INFORMATION SHOWN START

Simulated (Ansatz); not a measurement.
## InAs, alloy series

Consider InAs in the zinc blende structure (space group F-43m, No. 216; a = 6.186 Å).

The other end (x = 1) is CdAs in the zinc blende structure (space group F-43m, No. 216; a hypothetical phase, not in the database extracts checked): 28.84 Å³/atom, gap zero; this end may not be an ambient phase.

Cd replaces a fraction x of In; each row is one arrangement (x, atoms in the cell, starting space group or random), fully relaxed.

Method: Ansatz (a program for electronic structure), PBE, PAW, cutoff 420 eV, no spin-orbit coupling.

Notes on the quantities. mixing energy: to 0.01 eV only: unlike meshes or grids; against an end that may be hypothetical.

INFORMATION SHOWN END

**ASSIGNED TASK**
Give every part of the material again, exactly as written.

**RESPONSE**
Simulated (Ansatz); not a measurement.
## InAs, alloy series

Consider InAs in the zinc blende structure (space group F-43m, No. 216; a = 6.186 Å).

The other end (x = 1) is CdAs in the zinc blende structure (space group F-43m, No. 216; a hypothetical phase, not in the database extracts checked): 28.84 Å³/atom, gap zero; this end may not be an ambient phase.

Cd replaces a fraction x of In; each row is one arrangement (x, atoms in the cell, starting space group or random), fully relaxed.

Method: Ansatz (a program for electronic structure), PBE, PAW, cutoff 420 eV, no spin-orbit coupling.

Notes on the quantities. mixing energy: to 0.01 eV only: unlike meshes or grids; against an end that may be hypothetical.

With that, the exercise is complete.